** Activity **
This exercise calls for the listing to be set down exactly.

--

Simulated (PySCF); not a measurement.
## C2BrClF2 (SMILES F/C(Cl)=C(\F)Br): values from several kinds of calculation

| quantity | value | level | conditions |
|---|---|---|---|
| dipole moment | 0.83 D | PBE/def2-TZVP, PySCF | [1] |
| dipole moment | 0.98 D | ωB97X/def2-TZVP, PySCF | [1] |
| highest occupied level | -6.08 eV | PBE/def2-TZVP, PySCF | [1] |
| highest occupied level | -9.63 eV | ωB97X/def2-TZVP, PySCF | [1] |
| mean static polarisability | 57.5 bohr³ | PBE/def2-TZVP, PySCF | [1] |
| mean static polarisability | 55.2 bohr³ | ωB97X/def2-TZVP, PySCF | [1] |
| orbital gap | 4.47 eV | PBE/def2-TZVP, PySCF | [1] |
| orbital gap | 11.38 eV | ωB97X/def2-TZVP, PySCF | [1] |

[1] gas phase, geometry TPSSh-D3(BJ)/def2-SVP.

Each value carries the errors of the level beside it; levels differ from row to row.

--

** Written answer **
Simulated (PySCF); not a measurement.
## C2BrClF2 (SMILES F/C(Cl)=C(\F)Br): values from several kinds of calculation

| quantity | value | level | conditions |
|---|---|---|---|
| dipole moment | 0.83 D | PBE/def2-TZVP, PySCF | [1] |
| dipole moment | 0.98 D | ωB97X/def2-TZVP, PySCF | [1] |
| highest occupied level | -6.08 eV | PBE/def2-TZVP, PySCF | [1] |
| highest occupied level | -9.63 eV | ωB97X/def2-TZVP, PySCF | [1] |
| mean static polarisability | 57.5 bohr³ | PBE/def2-TZVP, PySCF | [1] |
| mean static polarisability | 55.2 bohr³ | ωB97X/def2-TZVP, PySCF | [1] |
| orbital gap | 4.47 eV | PBE/def2-TZVP, PySCF | [1] |
| orbital gap | 11.38 eV | ωB97X/def2-TZVP, PySCF | [1] |

[1] gas phase, geometry TPSSh-D3(BJ)/def2-SVP.

Each value carries the errors of the level beside it; levels differ from row to row.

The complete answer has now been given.